- [Brief] Give back exactly the lines from the start of the listing to the line containing "O4 | 108.4 |", inclusive, and nothing beyond them.

+---+

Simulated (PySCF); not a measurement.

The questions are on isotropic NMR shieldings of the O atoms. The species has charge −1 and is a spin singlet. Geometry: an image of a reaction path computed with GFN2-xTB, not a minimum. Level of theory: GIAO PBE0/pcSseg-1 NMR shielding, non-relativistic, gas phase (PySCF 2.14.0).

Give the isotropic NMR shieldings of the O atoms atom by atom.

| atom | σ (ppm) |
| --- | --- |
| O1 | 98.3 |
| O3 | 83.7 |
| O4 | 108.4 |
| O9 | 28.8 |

+---+

- [Response area]
Simulated (PySCF); not a measurement.

The questions are on isotropic NMR shieldings of the O atoms. The species has charge −1 and is a spin singlet. Geometry: an image of a reaction path computed with GFN2-xTB, not a minimum. Level of theory: GIAO PBE0/pcSseg-1 NMR shielding, non-relativistic, gas phase (PySCF 2.14.0).

Give the isotropic NMR shieldings of the O atoms atom by atom.

| atom | σ (ppm) |
| --- | --- |
| O1 | 98.3 |
| O3 | 83.7 |
| O4 | 108.4 |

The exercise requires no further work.